============

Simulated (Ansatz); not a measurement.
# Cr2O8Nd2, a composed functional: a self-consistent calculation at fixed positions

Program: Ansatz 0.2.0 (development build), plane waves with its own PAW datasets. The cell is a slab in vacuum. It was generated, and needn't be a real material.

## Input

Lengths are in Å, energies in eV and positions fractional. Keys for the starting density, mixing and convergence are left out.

============

Quote every line of the records above, from the first down to the one holding "Program: Ansatz 0.2.0", exactly as written.

▶ _Solution_
Simulated (Ansatz); not a measurement.
# Cr2O8Nd2, a composed functional: a self-consistent calculation at fixed positions

Program: Ansatz 0.2.0 (development build), plane waves with its own PAW datasets. The cell is a slab in vacuum. It was generated, and needn't be a real material.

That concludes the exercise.